[Opening SOURCE MATERIAL section]

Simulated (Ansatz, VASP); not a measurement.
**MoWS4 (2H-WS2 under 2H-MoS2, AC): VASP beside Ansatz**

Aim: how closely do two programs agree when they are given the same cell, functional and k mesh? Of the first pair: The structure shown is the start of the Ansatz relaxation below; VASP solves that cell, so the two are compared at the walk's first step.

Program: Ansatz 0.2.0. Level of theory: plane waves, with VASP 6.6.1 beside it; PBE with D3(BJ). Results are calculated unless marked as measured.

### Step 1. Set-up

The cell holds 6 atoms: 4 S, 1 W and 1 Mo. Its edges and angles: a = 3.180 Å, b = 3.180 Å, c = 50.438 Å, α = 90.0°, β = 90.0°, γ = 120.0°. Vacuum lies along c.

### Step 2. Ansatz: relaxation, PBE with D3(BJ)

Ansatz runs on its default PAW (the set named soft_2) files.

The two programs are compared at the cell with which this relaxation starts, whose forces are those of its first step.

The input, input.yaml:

[Closing SOURCE MATERIAL section]

* **WORK INSTRUCTION**:
Take the entries above and repeat them verbatim.

* **TASK SOLUTION**:
Simulated (Ansatz, VASP); not a measurement.
**MoWS4 (2H-WS2 under 2H-MoS2, AC): VASP beside Ansatz**

Aim: how closely do two programs agree when they are given the same cell, functional and k mesh? Of the first pair: The structure shown is the start of the Ansatz relaxation below; VASP solves that cell, so the two are compared at the walk's first step.

Program: Ansatz 0.2.0. Level of theory: plane waves, with VASP 6.6.1 beside it; PBE with D3(BJ). Results are calculated unless marked as measured.

### Step 1. Set-up

The cell holds 6 atoms: 4 S, 1 W and 1 Mo. Its edges and angles: a = 3.180 Å, b = 3.180 Å, c = 50.438 Å, α = 90.0°, β = 90.0°, γ = 120.0°. Vacuum lies along c.

### Step 2. Ansatz: relaxation, PBE with D3(BJ)

Ansatz runs on its default PAW (the set named soft_2) files.

The two programs are compared at the cell with which this relaxation starts, whose forces are those of its first step.

The input, input.yaml:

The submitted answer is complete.